Required action >> Without changing a single word, write out every entry.

_____
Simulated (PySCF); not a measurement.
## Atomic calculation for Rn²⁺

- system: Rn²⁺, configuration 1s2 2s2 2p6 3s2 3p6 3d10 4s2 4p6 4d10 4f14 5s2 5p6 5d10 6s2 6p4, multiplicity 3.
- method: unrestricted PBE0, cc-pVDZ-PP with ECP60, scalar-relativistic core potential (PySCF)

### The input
_____

Task response >>
Simulated (PySCF); not a measurement.
## Atomic calculation for Rn²⁺

- system: Rn²⁺, configuration 1s2 2s2 2p6 3s2 3p6 3d10 4s2 4p6 4d10 4f14 5s2 5p6 5d10 6s2 6p4, multiplicity 3.
- method: unrestricted PBE0, cc-pVDZ-PP with ECP60, scalar-relativistic core potential (PySCF)

### The input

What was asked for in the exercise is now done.